START Dataset entries

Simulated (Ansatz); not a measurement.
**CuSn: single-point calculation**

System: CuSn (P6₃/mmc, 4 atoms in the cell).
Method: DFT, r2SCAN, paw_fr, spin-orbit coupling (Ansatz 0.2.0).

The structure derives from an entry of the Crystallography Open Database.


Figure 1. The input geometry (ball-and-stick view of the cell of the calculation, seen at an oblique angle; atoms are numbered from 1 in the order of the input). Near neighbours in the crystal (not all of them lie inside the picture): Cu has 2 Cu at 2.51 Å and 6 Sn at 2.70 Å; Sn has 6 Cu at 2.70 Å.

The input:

END Dataset entries

→ Work request:
Return only the exact lines from the opening of the records through the line that contains "The structure derives", both included.

→ Exercise result:
Simulated (Ansatz); not a measurement.
**CuSn: single-point calculation**

System: CuSn (P6₃/mmc, 4 atoms in the cell).
Method: DFT, r2SCAN, paw_fr, spin-orbit coupling (Ansatz 0.2.0).

The structure derives from an entry of the Crystallography Open Database.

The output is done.